======== Data provided ========

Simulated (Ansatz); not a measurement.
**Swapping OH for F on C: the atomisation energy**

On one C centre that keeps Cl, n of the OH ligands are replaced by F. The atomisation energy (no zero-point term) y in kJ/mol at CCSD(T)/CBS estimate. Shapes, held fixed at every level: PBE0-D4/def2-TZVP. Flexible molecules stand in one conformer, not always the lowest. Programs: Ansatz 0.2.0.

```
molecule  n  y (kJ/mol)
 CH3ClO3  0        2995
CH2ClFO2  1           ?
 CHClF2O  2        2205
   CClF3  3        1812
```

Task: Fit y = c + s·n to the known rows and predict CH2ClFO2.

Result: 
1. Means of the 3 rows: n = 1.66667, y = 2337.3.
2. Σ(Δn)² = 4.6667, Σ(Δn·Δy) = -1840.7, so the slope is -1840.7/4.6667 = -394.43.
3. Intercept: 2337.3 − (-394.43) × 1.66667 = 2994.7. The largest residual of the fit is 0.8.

========

Work task: Quote the records above from their first line through the line containing "2. Σ(Δn)² = 4.6667, Σ(Δn·Δy)", both ends included.

Task answer:
Simulated (Ansatz); not a measurement.
**Swapping OH for F on C: the atomisation energy**

On one C centre that keeps Cl, n of the OH ligands are replaced by F. The atomisation energy (no zero-point term) y in kJ/mol at CCSD(T)/CBS estimate. Shapes, held fixed at every level: PBE0-D4/def2-TZVP. Flexible molecules stand in one conformer, not always the lowest. Programs: Ansatz 0.2.0.

```
molecule  n  y (kJ/mol)
 CH3ClO3  0        2995
CH2ClFO2  1           ?
 CHClF2O  2        2205
   CClF3  3        1812
```

Task: Fit y = c + s·n to the known rows and predict CH2ClFO2.

Result: 
1. Means of the 3 rows: n = 1.66667, y = 2337.3.
2. Σ(Δn)² = 4.6667, Σ(Δn·Δy) = -1840.7, so the slope is -1840.7/4.6667 = -394.43.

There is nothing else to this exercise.